>>>>

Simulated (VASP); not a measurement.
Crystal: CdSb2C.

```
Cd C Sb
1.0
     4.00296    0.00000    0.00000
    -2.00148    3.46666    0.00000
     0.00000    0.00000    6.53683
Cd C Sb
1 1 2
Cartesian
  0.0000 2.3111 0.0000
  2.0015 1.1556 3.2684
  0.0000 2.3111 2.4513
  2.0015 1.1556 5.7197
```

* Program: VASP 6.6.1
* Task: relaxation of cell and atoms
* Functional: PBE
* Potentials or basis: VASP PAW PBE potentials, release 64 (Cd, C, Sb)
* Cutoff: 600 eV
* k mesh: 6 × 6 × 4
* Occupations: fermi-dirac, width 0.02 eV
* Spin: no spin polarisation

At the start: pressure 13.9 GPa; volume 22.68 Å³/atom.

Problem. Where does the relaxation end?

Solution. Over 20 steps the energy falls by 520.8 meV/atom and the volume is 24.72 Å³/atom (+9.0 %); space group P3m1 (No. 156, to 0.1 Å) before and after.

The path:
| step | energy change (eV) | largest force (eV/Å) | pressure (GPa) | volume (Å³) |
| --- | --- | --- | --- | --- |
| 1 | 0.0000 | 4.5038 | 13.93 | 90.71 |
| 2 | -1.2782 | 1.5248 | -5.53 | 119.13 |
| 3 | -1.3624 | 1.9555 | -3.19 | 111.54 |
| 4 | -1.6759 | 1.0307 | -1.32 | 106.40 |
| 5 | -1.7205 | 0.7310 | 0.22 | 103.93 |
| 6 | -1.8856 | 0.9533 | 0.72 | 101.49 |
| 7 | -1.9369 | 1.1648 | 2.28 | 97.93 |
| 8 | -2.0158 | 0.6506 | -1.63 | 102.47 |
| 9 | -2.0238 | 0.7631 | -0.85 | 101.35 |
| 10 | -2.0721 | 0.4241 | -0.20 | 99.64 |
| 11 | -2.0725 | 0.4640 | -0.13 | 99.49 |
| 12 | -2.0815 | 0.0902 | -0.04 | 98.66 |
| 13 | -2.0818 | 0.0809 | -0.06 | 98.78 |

<<<<

• **Activity**
The exact lines of the material above starting at the one that contains "-0.13 | 99.49 |" and ending at the one that contains "-0.04 | 98.66 |" are what to retype; leave out everything else.

• **Exercise result**
| 11 | -2.0725 | 0.4640 | -0.13 | 99.49 |
| 12 | -2.0815 | 0.0902 | -0.04 | 98.66 |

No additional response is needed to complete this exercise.